- Extracted records:
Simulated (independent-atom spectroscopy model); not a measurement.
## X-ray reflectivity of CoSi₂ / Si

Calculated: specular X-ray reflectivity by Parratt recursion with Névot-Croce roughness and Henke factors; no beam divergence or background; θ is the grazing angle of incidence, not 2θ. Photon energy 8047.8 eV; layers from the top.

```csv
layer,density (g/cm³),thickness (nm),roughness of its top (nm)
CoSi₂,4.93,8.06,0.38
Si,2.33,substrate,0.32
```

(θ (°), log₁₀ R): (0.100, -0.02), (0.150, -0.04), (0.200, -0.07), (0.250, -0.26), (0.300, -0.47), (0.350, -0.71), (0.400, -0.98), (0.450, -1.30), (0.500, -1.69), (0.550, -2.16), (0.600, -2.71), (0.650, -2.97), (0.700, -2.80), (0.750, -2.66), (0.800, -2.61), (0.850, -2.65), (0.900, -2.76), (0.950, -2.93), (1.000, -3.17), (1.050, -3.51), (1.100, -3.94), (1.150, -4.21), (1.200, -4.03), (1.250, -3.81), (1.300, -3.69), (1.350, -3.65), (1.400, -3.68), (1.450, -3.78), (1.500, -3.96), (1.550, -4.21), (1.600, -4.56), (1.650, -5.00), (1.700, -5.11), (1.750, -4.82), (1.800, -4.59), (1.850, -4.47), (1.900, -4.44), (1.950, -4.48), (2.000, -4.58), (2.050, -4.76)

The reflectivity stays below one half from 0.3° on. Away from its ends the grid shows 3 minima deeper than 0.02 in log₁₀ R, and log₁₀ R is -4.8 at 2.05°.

- Action item: Retype the material precisely, leaving out no line.

- Task answer:
Simulated (independent-atom spectroscopy model); not a measurement.
## X-ray reflectivity of CoSi₂ / Si

Calculated: specular X-ray reflectivity by Parratt recursion with Névot-Croce roughness and Henke factors; no beam divergence or background; θ is the grazing angle of incidence, not 2θ. Photon energy 8047.8 eV; layers from the top.

```csv
layer,density (g/cm³),thickness (nm),roughness of its top (nm)
CoSi₂,4.93,8.06,0.38
Si,2.33,substrate,0.32
```

(θ (°), log₁₀ R): (0.100, -0.02), (0.150, -0.04), (0.200, -0.07), (0.250, -0.26), (0.300, -0.47), (0.350, -0.71), (0.400, -0.98), (0.450, -1.30), (0.500, -1.69), (0.550, -2.16), (0.600, -2.71), (0.650, -2.97), (0.700, -2.80), (0.750, -2.66), (0.800, -2.61), (0.850, -2.65), (0.900, -2.76), (0.950, -2.93), (1.000, -3.17), (1.050, -3.51), (1.100, -3.94), (1.150, -4.21), (1.200, -4.03), (1.250, -3.81), (1.300, -3.69), (1.350, -3.65), (1.400, -3.68), (1.450, -3.78), (1.500, -3.96), (1.550, -4.21), (1.600, -4.56), (1.650, -5.00), (1.700, -5.11), (1.750, -4.82), (1.800, -4.59), (1.850, -4.47), (1.900, -4.44), (1.950, -4.48), (2.000, -4.58), (2.050, -4.76)

The reflectivity stays below one half from 0.3° on. Away from its ends the grid shows 3 minima deeper than 0.02 in log₁₀ R, and log₁₀ R is -4.8 at 2.05°.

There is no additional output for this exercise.